Work request >> Find the line holding "Runs on YAu." in the entries below. Give it again exactly, along with every line after it up to and including the line holding "The structure is".

Entries supplied >>
□ □ □

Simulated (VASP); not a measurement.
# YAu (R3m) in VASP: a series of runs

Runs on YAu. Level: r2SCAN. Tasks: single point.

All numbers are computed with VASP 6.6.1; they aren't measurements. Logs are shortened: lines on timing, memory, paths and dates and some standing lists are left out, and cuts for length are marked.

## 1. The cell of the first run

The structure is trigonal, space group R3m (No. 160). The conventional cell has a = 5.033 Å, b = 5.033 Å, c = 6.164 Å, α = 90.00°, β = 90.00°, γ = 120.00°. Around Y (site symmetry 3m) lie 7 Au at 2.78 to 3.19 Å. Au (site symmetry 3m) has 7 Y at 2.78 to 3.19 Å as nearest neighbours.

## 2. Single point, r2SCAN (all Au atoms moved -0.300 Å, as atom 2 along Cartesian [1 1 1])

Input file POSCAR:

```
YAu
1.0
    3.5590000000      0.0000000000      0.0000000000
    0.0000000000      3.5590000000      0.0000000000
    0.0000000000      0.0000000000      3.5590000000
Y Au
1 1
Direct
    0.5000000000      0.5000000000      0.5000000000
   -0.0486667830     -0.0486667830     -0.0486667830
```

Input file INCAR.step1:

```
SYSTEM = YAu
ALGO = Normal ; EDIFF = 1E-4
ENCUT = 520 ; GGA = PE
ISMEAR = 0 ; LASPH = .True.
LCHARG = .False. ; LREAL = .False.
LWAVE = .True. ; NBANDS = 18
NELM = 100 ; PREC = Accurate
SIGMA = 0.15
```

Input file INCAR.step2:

□ □ □

Exercise solution >>
Runs on YAu. Level: r2SCAN. Tasks: single point.

All numbers are computed with VASP 6.6.1; they aren't measurements. Logs are shortened: lines on timing, memory, paths and dates and some standing lists are left out, and cuts for length are marked.

## 1. The cell of the first run

The structure is trigonal, space group R3m (No. 160). The conventional cell has a = 5.033 Å, b = 5.033 Å, c = 6.164 Å, α = 90.00°, β = 90.00°, γ = 120.00°. Around Y (site symmetry 3m) lie 7 Au at 2.78 to 3.19 Å. Au (site symmetry 3m) has 7 Y at 2.78 to 3.19 Å as nearest neighbours.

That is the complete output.